### Supplied records:
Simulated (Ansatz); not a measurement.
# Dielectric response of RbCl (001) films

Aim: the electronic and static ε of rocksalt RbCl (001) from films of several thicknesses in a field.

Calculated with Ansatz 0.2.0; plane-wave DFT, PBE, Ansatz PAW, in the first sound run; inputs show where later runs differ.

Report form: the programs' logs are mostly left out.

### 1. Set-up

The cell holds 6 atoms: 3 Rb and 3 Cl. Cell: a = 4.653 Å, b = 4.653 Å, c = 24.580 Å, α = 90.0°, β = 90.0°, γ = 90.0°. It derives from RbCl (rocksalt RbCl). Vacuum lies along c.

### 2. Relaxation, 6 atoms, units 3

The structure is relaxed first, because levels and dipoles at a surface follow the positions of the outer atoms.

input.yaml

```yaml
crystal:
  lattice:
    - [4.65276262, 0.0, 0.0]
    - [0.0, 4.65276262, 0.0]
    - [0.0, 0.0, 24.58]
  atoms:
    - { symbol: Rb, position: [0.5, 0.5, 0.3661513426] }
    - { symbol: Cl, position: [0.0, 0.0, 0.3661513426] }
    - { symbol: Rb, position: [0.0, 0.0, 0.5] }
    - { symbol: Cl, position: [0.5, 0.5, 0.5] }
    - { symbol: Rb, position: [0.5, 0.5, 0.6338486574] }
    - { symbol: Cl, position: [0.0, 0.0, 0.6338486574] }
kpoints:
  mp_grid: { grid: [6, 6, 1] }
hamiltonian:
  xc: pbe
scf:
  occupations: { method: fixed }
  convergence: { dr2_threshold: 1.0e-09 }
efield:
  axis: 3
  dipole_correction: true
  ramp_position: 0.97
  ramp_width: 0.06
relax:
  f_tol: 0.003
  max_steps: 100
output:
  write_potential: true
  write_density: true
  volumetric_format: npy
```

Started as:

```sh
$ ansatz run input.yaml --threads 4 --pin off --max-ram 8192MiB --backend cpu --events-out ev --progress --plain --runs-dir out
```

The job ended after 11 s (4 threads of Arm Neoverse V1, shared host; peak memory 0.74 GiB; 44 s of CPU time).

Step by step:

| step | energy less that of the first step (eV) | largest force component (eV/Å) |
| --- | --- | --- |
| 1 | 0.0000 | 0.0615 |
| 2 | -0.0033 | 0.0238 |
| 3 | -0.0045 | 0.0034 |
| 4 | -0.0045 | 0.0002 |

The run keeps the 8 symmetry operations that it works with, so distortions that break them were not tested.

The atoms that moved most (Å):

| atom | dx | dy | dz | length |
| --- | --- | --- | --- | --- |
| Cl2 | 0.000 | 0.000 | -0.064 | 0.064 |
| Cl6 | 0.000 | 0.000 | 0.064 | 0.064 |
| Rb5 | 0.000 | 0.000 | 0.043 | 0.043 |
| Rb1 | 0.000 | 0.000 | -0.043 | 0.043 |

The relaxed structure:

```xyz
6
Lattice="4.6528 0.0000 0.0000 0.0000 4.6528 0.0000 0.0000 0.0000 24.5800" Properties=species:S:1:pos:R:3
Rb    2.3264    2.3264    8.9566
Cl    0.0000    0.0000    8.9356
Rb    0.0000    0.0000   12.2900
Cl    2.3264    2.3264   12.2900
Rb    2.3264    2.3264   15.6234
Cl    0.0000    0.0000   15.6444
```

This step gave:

### Work order:
Every line above from the line with "Report form: the" to the line with "### 2. Relaxation, 6 atoms, units 3", both included, must be reproduced exactly, and no other line may appear.

### Exercise answer:
Report form: the programs' logs are mostly left out.

### 1. Set-up

The cell holds 6 atoms: 3 Rb and 3 Cl. Cell: a = 4.653 Å, b = 4.653 Å, c = 24.580 Å, α = 90.0°, β = 90.0°, γ = 90.0°. It derives from RbCl (rocksalt RbCl). Vacuum lies along c.

### 2. Relaxation, 6 atoms, units 3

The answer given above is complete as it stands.